:: TASK ITEM ::
Print out the records that follow, exactly and completely.

[INFORMATION SHOWN — start]

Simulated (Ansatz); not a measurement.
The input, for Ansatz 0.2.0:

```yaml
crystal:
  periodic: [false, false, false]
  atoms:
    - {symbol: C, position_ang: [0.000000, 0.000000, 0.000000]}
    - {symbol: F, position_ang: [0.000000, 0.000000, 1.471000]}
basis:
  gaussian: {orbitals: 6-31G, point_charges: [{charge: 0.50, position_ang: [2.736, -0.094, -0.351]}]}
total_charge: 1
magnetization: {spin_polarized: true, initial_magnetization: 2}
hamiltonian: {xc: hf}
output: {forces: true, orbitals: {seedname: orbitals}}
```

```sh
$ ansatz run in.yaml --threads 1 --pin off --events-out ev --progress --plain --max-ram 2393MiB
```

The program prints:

[INFORMATION SHOWN — finish]

:: TASK RESPONSE ::
Simulated (Ansatz); not a measurement.
The input, for Ansatz 0.2.0:

```yaml
crystal:
  periodic: [false, false, false]
  atoms:
    - {symbol: C, position_ang: [0.000000, 0.000000, 0.000000]}
    - {symbol: F, position_ang: [0.000000, 0.000000, 1.471000]}
basis:
  gaussian: {orbitals: 6-31G, point_charges: [{charge: 0.50, position_ang: [2.736, -0.094, -0.351]}]}
total_charge: 1
magnetization: {spin_polarized: true, initial_magnetization: 2}
hamiltonian: {xc: hf}
output: {forces: true, orbitals: {seedname: orbitals}}
```

```sh
$ ansatz run in.yaml --threads 1 --pin off --events-out ev --progress --plain --max-ram 2393MiB
```

The program prints:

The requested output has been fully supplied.